*Work order*. All of the records are to be reproduced exactly.

*Data records*.
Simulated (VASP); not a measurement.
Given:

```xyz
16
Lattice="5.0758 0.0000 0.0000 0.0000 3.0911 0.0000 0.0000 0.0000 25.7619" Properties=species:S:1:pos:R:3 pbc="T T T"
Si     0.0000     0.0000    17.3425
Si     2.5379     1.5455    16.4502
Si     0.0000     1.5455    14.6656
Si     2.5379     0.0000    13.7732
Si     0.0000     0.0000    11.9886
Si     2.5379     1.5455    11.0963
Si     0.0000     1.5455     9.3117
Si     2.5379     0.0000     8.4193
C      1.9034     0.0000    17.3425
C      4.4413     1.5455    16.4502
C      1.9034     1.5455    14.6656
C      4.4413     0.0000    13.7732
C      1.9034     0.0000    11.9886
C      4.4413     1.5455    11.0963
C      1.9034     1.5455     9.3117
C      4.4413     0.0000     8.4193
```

*Exercise output*.
Simulated (VASP); not a measurement.
Given:

```xyz
16
Lattice="5.0758 0.0000 0.0000 0.0000 3.0911 0.0000 0.0000 0.0000 25.7619" Properties=species:S:1:pos:R:3 pbc="T T T"
Si     0.0000     0.0000    17.3425
Si     2.5379     1.5455    16.4502
Si     0.0000     1.5455    14.6656
Si     2.5379     0.0000    13.7732
Si     0.0000     0.0000    11.9886
Si     2.5379     1.5455    11.0963
Si     0.0000     1.5455     9.3117
Si     2.5379     0.0000     8.4193
C      1.9034     0.0000    17.3425
C      4.4413     1.5455    16.4502
C      1.9034     1.5455    14.6656
C      4.4413     0.0000    13.7732
C      1.9034     0.0000    11.9886
C      4.4413     1.5455    11.0963
C      1.9034     1.5455     9.3117
C      4.4413     0.0000     8.4193
```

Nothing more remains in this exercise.